## Assigned task
Write the records out again, exactly as they stand below.

## Supplied entries
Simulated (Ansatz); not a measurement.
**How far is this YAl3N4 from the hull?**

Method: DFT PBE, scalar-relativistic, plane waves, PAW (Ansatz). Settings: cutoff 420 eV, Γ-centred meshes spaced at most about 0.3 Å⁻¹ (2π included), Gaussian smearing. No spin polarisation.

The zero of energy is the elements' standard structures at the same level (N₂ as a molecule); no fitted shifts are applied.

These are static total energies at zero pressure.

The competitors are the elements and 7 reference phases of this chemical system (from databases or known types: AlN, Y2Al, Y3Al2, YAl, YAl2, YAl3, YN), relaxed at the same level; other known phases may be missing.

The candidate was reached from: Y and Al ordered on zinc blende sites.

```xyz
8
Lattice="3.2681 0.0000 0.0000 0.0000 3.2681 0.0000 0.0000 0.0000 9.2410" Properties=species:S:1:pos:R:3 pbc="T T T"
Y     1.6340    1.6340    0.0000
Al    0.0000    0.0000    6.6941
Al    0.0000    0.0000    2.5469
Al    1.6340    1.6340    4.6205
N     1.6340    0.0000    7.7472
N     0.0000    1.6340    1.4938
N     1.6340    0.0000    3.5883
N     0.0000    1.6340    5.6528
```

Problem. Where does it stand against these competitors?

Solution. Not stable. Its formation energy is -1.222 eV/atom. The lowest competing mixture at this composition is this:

## Exercise answer
Simulated (Ansatz); not a measurement.
**How far is this YAl3N4 from the hull?**

Method: DFT PBE, scalar-relativistic, plane waves, PAW (Ansatz). Settings: cutoff 420 eV, Γ-centred meshes spaced at most about 0.3 Å⁻¹ (2π included), Gaussian smearing. No spin polarisation.

The zero of energy is the elements' standard structures at the same level (N₂ as a molecule); no fitted shifts are applied.

These are static total energies at zero pressure.

The competitors are the elements and 7 reference phases of this chemical system (from databases or known types: AlN, Y2Al, Y3Al2, YAl, YAl2, YAl3, YN), relaxed at the same level; other known phases may be missing.

The candidate was reached from: Y and Al ordered on zinc blende sites.

```xyz
8
Lattice="3.2681 0.0000 0.0000 0.0000 3.2681 0.0000 0.0000 0.0000 9.2410" Properties=species:S:1:pos:R:3 pbc="T T T"
Y     1.6340    1.6340    0.0000
Al    0.0000    0.0000    6.6941
Al    0.0000    0.0000    2.5469
Al    1.6340    1.6340    4.6205
N     1.6340    0.0000    7.7472
N     0.0000    1.6340    1.4938
N     1.6340    0.0000    3.5883
N     0.0000    1.6340    5.6528
```

Problem. Where does it stand against these competitors?

Solution. Not stable. Its formation energy is -1.222 eV/atom. The lowest competing mixture at this composition is this:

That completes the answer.